--- Extracted material Enclosed Below ---

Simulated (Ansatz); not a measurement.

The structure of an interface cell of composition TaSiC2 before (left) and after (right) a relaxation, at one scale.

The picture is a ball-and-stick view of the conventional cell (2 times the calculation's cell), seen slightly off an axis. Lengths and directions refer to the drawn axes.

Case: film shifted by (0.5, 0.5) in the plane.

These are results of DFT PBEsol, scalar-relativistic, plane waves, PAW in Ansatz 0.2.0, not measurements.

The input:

--- End of Enclosed Extracted material ---

The expected output is exactly the lines of the listing above between the line holding "The structure of" and the line holding "These are results", inclusive.

Response area ▸
The structure of an interface cell of composition TaSiC2 before (left) and after (right) a relaxation, at one scale.

The picture is a ball-and-stick view of the conventional cell (2 times the calculation's cell), seen slightly off an axis. Lengths and directions refer to the drawn axes.

Case: film shifted by (0.5, 0.5) in the plane.

These are results of DFT PBEsol, scalar-relativistic, plane waves, PAW in Ansatz 0.2.0, not measurements.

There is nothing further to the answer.